**WORK REQUEST**: Reproduce the data in its entirety, exactly as supplied.

####################
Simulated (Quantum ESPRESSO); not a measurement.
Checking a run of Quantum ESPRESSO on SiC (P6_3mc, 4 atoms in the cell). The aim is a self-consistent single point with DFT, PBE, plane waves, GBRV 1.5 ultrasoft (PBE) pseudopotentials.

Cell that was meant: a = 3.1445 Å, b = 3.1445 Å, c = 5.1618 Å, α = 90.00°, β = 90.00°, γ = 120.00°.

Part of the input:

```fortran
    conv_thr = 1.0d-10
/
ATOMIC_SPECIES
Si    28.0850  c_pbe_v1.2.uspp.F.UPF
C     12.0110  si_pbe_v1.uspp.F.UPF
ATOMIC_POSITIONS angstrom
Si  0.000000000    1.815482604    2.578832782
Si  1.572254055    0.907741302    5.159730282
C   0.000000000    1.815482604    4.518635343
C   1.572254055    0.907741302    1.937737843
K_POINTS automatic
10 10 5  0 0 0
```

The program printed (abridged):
####################

**WRITTEN RESPONSE**:
Simulated (Quantum ESPRESSO); not a measurement.
Checking a run of Quantum ESPRESSO on SiC (P6_3mc, 4 atoms in the cell). The aim is a self-consistent single point with DFT, PBE, plane waves, GBRV 1.5 ultrasoft (PBE) pseudopotentials.

Cell that was meant: a = 3.1445 Å, b = 3.1445 Å, c = 5.1618 Å, α = 90.00°, β = 90.00°, γ = 120.00°.

Part of the input:

```fortran
    conv_thr = 1.0d-10
/
ATOMIC_SPECIES
Si    28.0850  c_pbe_v1.2.uspp.F.UPF
C     12.0110  si_pbe_v1.uspp.F.UPF
ATOMIC_POSITIONS angstrom
Si  0.000000000    1.815482604    2.578832782
Si  1.572254055    0.907741302    5.159730282
C   0.000000000    1.815482604    4.518635343
C   1.572254055    0.907741302    1.937737843
K_POINTS automatic
10 10 5  0 0 0
```

The program printed (abridged):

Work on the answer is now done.